Brief: Print the listing below from its opening line through the line holding "The 4f electrons", both ends included.

Dataset excerpts:
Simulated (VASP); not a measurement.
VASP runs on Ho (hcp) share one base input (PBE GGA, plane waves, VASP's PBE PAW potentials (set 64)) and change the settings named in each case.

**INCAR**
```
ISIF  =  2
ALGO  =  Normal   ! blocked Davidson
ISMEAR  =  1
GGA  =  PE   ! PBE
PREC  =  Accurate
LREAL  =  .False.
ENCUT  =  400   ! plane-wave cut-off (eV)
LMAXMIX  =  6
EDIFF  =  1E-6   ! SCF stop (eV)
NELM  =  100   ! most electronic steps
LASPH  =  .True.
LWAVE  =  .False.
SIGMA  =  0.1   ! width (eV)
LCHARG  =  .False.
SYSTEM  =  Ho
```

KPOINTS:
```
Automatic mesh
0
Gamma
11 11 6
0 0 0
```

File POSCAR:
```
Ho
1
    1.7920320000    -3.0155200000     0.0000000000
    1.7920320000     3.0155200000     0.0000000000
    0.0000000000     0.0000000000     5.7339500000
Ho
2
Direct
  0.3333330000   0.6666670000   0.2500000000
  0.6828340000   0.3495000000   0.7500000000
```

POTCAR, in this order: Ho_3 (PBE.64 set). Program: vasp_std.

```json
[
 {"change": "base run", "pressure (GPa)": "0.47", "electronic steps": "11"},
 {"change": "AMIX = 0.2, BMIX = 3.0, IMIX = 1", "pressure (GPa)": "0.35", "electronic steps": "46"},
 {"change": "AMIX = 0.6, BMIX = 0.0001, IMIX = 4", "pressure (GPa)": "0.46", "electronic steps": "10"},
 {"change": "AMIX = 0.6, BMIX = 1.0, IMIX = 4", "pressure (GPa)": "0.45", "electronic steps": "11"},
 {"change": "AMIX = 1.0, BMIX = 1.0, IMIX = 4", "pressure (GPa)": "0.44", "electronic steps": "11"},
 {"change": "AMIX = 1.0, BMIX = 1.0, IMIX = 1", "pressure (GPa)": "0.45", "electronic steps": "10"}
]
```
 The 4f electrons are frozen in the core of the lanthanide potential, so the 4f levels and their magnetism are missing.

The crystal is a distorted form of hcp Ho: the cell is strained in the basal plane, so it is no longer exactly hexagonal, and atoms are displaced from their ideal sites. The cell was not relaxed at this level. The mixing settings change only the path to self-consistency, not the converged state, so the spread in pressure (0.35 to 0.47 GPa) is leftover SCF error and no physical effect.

Answer space:
Simulated (VASP); not a measurement.
VASP runs on Ho (hcp) share one base input (PBE GGA, plane waves, VASP's PBE PAW potentials (set 64)) and change the settings named in each case.

**INCAR**
```
ISIF  =  2
ALGO  =  Normal   ! blocked Davidson
ISMEAR  =  1
GGA  =  PE   ! PBE
PREC  =  Accurate
LREAL  =  .False.
ENCUT  =  400   ! plane-wave cut-off (eV)
LMAXMIX  =  6
EDIFF  =  1E-6   ! SCF stop (eV)
NELM  =  100   ! most electronic steps
LASPH  =  .True.
LWAVE  =  .False.
SIGMA  =  0.1   ! width (eV)
LCHARG  =  .False.
SYSTEM  =  Ho
```

KPOINTS:
```
Automatic mesh
0
Gamma
11 11 6
0 0 0
```

File POSCAR:
```
Ho
1
    1.7920320000    -3.0155200000     0.0000000000
    1.7920320000     3.0155200000     0.0000000000
    0.0000000000     0.0000000000     5.7339500000
Ho
2
Direct
  0.3333330000   0.6666670000   0.2500000000
  0.6828340000   0.3495000000   0.7500000000
```

POTCAR, in this order: Ho_3 (PBE.64 set). Program: vasp_std.

```json
[
 {"change": "base run", "pressure (GPa)": "0.47", "electronic steps": "11"},
 {"change": "AMIX = 0.2, BMIX = 3.0, IMIX = 1", "pressure (GPa)": "0.35", "electronic steps": "46"},
 {"change": "AMIX = 0.6, BMIX = 0.0001, IMIX = 4", "pressure (GPa)": "0.46", "electronic steps": "10"},
 {"change": "AMIX = 0.6, BMIX = 1.0, IMIX = 4", "pressure (GPa)": "0.45", "electronic steps": "11"},
 {"change": "AMIX = 1.0, BMIX = 1.0, IMIX = 4", "pressure (GPa)": "0.44", "electronic steps": "11"},
 {"change": "AMIX = 1.0, BMIX = 1.0, IMIX = 1", "pressure (GPa)": "0.45", "electronic steps": "10"}
]
```
 The 4f electrons are frozen in the core of the lanthanide potential, so the 4f levels and their magnetism are missing.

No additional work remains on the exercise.